────────────────

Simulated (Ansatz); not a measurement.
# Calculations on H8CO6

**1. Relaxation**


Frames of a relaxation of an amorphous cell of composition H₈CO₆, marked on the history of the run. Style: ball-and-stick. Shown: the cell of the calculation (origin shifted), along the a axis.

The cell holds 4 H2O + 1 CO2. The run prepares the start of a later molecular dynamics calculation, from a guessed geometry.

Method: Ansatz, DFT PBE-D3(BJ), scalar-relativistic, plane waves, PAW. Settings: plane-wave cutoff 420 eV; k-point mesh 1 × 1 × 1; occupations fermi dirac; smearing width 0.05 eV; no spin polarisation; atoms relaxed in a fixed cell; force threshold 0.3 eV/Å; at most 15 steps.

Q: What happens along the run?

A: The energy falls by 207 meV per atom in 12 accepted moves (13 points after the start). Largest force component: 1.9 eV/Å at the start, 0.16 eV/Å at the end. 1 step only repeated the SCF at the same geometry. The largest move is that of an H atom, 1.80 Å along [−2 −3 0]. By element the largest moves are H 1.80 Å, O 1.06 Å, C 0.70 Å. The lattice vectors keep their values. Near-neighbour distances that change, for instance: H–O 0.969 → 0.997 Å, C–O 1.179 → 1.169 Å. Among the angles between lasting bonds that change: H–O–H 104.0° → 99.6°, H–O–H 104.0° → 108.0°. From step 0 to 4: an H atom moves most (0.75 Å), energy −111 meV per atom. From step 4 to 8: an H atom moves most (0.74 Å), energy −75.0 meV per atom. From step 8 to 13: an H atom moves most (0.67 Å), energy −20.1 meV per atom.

────────────────

ACTIVITY – Using the listing above, copy exactly the line that contains "Frames of a", the line that contains "The cell holds", and each line that falls between them.

EXERCISE RESPONSE –
Frames of a relaxation of an amorphous cell of composition H₈CO₆, marked on the history of the run. Style: ball-and-stick. Shown: the cell of the calculation (origin shifted), along the a axis.

The cell holds 4 H2O + 1 CO2. The run prepares the start of a later molecular dynamics calculation, from a guessed geometry.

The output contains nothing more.